--- Work task ---
Write out, without any change, the lines in the material below that run from the line with "## Questions" through the line with "1. d = λ / (2 sin", both included.

--- Records supplied ---
- - -

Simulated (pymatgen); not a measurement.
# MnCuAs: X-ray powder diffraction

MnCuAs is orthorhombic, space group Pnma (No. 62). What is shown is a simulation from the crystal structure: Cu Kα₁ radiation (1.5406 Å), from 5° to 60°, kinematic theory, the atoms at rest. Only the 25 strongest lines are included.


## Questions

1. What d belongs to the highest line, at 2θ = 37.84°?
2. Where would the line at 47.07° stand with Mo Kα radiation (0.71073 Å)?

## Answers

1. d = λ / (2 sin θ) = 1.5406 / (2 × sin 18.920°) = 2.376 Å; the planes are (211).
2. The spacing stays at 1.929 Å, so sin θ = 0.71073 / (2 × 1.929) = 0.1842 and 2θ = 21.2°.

- - -

--- Result ---
## Questions

1. What d belongs to the highest line, at 2θ = 37.84°?
2. Where would the line at 47.07° stand with Mo Kα radiation (0.71073 Å)?

## Answers

1. d = λ / (2 sin θ) = 1.5406 / (2 × sin 18.920°) = 2.376 Å; the planes are (211).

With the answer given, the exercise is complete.